[[ RECORDED DATA open ]]
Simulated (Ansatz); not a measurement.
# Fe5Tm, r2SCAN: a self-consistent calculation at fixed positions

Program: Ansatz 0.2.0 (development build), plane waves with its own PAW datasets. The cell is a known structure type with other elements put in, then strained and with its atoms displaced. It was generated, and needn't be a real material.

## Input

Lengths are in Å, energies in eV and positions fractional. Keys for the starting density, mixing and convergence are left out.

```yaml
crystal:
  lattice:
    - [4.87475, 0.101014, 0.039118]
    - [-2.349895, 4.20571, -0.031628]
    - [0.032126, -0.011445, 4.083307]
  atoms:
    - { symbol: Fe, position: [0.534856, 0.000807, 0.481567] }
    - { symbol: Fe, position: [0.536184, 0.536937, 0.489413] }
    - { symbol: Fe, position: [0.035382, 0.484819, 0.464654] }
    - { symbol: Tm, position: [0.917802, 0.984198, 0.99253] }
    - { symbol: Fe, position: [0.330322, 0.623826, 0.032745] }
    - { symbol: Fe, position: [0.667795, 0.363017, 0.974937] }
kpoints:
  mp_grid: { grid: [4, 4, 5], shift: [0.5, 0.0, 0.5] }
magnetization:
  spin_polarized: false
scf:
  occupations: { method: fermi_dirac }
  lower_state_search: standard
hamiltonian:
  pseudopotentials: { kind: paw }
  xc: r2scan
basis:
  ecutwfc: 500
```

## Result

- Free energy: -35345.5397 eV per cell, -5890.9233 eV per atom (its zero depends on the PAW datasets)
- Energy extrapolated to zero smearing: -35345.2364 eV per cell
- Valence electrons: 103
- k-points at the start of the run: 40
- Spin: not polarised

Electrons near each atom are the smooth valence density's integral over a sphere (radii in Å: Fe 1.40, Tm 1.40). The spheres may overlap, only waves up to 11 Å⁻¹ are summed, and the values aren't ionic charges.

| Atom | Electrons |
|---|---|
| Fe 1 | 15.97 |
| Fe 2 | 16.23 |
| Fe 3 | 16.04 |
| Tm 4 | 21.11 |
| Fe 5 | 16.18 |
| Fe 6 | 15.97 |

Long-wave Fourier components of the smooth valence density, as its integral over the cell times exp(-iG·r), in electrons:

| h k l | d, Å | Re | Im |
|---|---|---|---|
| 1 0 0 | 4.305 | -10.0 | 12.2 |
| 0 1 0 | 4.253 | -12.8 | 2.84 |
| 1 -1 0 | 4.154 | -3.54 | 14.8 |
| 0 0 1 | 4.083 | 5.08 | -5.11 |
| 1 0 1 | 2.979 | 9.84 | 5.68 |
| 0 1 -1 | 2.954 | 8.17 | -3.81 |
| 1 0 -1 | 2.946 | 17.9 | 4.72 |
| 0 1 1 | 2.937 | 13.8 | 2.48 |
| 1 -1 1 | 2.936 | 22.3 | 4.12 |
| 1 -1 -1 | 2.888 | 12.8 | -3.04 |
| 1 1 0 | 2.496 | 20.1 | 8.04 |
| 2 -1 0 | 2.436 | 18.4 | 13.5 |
[[ RECORDED DATA closed ]]

[WORK REQUEST] Beginning with the top line of the data above, output every line exactly until the one that contains "# Fe5Tm, r2SCAN: a", and include that one too.

[EXERCISE RESULT]
Simulated (Ansatz); not a measurement.
# Fe5Tm, r2SCAN: a self-consistent calculation at fixed positions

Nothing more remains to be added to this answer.